In the entries below, find the line containing "Q: Only one of these keeps a band gap. Which?" and the line containing "D. isotropic strain +4.92 %". Copy those two lines and everything between them exactly, and only that.

◇ ◇ ◇ ◇ ◇

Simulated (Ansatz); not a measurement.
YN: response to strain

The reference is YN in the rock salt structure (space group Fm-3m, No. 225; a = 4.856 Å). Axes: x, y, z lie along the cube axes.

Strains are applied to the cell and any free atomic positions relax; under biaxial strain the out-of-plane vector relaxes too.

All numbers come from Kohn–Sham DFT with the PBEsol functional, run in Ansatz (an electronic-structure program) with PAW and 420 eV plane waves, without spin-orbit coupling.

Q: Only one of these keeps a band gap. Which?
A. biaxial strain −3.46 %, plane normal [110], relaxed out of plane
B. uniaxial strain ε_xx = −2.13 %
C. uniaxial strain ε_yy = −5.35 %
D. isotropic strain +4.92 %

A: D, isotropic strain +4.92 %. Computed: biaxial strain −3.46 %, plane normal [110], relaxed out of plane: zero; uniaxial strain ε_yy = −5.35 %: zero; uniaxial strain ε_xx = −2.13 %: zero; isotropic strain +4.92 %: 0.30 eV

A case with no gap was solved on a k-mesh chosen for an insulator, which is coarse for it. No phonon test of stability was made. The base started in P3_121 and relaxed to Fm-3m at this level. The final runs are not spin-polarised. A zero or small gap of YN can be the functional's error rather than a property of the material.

◇ ◇ ◇ ◇ ◇

» Result:
Q: Only one of these keeps a band gap. Which?
A. biaxial strain −3.46 %, plane normal [110], relaxed out of plane
B. uniaxial strain ε_xx = −2.13 %
C. uniaxial strain ε_yy = −5.35 %
D. isotropic strain +4.92 %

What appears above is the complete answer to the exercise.